WORK ITEM: Set down the lines below exactly as they stand, please. Go from the first through the one containing "GdCo2B2 in Ansatz, relaxation".

DATA EXTRACTS:

══════════════════════════════

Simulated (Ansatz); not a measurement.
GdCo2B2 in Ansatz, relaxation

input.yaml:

══════════════════════════════

EXPECTED ANSWER:
Simulated (Ansatz); not a measurement.
GdCo2B2 in Ansatz, relaxation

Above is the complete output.